REQUIRED ACTION => An exact copy of the listing is required.

STORED DATA =>
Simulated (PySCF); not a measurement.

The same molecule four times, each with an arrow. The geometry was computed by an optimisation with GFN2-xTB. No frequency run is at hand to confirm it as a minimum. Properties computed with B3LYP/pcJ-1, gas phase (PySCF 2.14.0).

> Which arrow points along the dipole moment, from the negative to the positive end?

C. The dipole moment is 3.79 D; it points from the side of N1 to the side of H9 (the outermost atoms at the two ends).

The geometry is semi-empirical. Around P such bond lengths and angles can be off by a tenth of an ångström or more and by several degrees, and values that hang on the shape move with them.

YOUR RESPONSE =>
Simulated (PySCF); not a measurement.

The same molecule four times, each with an arrow. The geometry was computed by an optimisation with GFN2-xTB. No frequency run is at hand to confirm it as a minimum. Properties computed with B3LYP/pcJ-1, gas phase (PySCF 2.14.0).

> Which arrow points along the dipole moment, from the negative to the positive end?

C. The dipole moment is 3.79 D; it points from the side of N1 to the side of H9 (the outermost atoms at the two ends).

The geometry is semi-empirical. Around P such bond lengths and angles can be off by a tenth of an ångström or more and by several degrees, and values that hang on the shape move with them.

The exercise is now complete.